**Activity:** Return the lines exactly as they stand, from the first of the material through the line containing "## (1) The structure".

**Record excerpts:**
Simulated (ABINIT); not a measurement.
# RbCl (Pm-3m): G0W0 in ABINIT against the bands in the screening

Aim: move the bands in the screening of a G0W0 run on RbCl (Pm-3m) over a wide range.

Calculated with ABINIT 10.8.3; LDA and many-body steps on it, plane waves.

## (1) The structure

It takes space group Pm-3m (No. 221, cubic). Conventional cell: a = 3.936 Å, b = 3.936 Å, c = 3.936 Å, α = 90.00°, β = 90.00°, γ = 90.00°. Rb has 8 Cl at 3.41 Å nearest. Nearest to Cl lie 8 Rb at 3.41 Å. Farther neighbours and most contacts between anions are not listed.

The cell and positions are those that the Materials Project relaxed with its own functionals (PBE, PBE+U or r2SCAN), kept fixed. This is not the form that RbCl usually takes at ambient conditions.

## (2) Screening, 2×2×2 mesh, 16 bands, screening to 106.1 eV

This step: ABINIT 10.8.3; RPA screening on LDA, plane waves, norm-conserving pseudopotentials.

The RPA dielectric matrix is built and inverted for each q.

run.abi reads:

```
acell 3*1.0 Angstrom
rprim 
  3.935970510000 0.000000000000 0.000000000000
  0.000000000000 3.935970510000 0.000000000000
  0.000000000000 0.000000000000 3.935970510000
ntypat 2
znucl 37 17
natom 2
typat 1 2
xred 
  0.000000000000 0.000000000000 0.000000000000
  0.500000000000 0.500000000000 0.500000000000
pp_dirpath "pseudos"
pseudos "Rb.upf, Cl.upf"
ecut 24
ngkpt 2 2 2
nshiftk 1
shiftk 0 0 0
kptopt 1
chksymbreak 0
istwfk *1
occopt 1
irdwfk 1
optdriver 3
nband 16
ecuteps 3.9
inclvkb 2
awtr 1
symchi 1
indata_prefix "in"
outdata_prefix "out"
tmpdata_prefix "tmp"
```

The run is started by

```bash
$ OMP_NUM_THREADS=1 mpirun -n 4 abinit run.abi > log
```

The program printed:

**Reply:**
Simulated (ABINIT); not a measurement.
# RbCl (Pm-3m): G0W0 in ABINIT against the bands in the screening

Aim: move the bands in the screening of a G0W0 run on RbCl (Pm-3m) over a wide range.

Calculated with ABINIT 10.8.3; LDA and many-body steps on it, plane waves.

## (1) The structure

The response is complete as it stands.